→ **ASSIGNMENT**: Return the lines below exactly as they appear, please, starting with the first and ending with the one that contains "-22.61 | 0.01 |".

→ **LISTED ENTRIES**:
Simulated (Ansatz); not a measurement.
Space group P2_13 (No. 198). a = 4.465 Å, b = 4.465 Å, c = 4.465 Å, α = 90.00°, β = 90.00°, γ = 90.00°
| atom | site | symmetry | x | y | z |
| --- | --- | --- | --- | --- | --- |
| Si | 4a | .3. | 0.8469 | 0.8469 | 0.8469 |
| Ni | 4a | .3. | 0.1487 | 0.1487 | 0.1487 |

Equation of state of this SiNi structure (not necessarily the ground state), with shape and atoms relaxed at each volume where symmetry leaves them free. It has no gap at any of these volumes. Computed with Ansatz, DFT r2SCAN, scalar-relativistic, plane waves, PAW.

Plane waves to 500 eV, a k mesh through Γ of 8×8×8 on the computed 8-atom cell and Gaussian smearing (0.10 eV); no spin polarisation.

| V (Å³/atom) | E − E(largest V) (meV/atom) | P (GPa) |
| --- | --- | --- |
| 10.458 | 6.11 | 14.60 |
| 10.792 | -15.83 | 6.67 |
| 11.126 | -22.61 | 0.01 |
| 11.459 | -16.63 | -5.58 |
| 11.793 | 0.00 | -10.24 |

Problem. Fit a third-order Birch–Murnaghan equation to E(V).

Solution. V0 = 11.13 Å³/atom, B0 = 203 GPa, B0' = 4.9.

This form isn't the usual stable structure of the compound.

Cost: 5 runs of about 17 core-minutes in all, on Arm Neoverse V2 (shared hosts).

→ **YOUR RESPONSE**:
Simulated (Ansatz); not a measurement.
Space group P2_13 (No. 198). a = 4.465 Å, b = 4.465 Å, c = 4.465 Å, α = 90.00°, β = 90.00°, γ = 90.00°
| atom | site | symmetry | x | y | z |
| --- | --- | --- | --- | --- | --- |
| Si | 4a | .3. | 0.8469 | 0.8469 | 0.8469 |
| Ni | 4a | .3. | 0.1487 | 0.1487 | 0.1487 |

Equation of state of this SiNi structure (not necessarily the ground state), with shape and atoms relaxed at each volume where symmetry leaves them free. It has no gap at any of these volumes. Computed with Ansatz, DFT r2SCAN, scalar-relativistic, plane waves, PAW.

Plane waves to 500 eV, a k mesh through Γ of 8×8×8 on the computed 8-atom cell and Gaussian smearing (0.10 eV); no spin polarisation.

| V (Å³/atom) | E − E(largest V) (meV/atom) | P (GPa) |
| --- | --- | --- |
| 10.458 | 6.11 | 14.60 |
| 10.792 | -15.83 | 6.67 |
| 11.126 | -22.61 | 0.01 |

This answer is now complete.